.....

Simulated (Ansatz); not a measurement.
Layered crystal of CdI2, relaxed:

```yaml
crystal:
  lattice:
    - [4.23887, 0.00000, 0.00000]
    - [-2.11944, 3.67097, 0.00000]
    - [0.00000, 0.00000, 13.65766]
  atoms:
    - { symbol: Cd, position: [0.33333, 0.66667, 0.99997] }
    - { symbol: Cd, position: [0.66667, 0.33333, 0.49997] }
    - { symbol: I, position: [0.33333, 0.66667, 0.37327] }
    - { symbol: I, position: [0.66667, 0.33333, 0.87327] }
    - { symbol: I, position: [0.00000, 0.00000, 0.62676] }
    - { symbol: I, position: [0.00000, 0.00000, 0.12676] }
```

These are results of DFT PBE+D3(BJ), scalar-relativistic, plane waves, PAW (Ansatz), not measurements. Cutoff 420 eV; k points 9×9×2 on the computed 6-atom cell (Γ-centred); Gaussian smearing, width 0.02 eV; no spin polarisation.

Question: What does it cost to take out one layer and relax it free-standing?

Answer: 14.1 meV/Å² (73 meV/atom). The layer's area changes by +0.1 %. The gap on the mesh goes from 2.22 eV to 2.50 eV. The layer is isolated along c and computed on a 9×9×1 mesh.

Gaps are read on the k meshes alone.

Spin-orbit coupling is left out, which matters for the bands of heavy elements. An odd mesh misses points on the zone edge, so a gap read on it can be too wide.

.....

■ **Brief**
Copy every line of the listing, exact to the last character.

■ **Answer space**
Simulated (Ansatz); not a measurement.
Layered crystal of CdI2, relaxed:

```yaml
crystal:
  lattice:
    - [4.23887, 0.00000, 0.00000]
    - [-2.11944, 3.67097, 0.00000]
    - [0.00000, 0.00000, 13.65766]
  atoms:
    - { symbol: Cd, position: [0.33333, 0.66667, 0.99997] }
    - { symbol: Cd, position: [0.66667, 0.33333, 0.49997] }
    - { symbol: I, position: [0.33333, 0.66667, 0.37327] }
    - { symbol: I, position: [0.66667, 0.33333, 0.87327] }
    - { symbol: I, position: [0.00000, 0.00000, 0.62676] }
    - { symbol: I, position: [0.00000, 0.00000, 0.12676] }
```

These are results of DFT PBE+D3(BJ), scalar-relativistic, plane waves, PAW (Ansatz), not measurements. Cutoff 420 eV; k points 9×9×2 on the computed 6-atom cell (Γ-centred); Gaussian smearing, width 0.02 eV; no spin polarisation.

Question: What does it cost to take out one layer and relax it free-standing?

Answer: 14.1 meV/Å² (73 meV/atom). The layer's area changes by +0.1 %. The gap on the mesh goes from 2.22 eV to 2.50 eV. The layer is isolated along c and computed on a 9×9×1 mesh.

Gaps are read on the k meshes alone.

Spin-orbit coupling is left out, which matters for the bands of heavy elements. An odd mesh misses points on the zone edge, so a gap read on it can be too wide.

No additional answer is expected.